Required action —
The entries that follow need to be retyped verbatim.

[Entries supplied]

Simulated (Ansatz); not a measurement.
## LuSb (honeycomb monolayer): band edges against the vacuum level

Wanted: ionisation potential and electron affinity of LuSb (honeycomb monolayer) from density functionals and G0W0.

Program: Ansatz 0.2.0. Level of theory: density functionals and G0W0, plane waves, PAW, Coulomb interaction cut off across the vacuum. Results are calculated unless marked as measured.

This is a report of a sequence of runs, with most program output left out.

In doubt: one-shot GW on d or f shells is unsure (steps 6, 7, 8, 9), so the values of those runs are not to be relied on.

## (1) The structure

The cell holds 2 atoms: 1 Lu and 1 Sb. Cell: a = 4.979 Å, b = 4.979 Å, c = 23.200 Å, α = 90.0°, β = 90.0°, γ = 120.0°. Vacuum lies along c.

[/Entries supplied]

Exercise output —
Simulated (Ansatz); not a measurement.
## LuSb (honeycomb monolayer): band edges against the vacuum level

Wanted: ionisation potential and electron affinity of LuSb (honeycomb monolayer) from density functionals and G0W0.

Program: Ansatz 0.2.0. Level of theory: density functionals and G0W0, plane waves, PAW, Coulomb interaction cut off across the vacuum. Results are calculated unless marked as measured.

This is a report of a sequence of runs, with most program output left out.

In doubt: one-shot GW on d or f shells is unsure (steps 6, 7, 8, 9), so the values of those runs are not to be relied on.

## (1) The structure

The cell holds 2 atoms: 1 Lu and 1 Sb. Cell: a = 4.979 Å, b = 4.979 Å, c = 23.200 Å, α = 90.0°, β = 90.0°, γ = 120.0°. Vacuum lies along c.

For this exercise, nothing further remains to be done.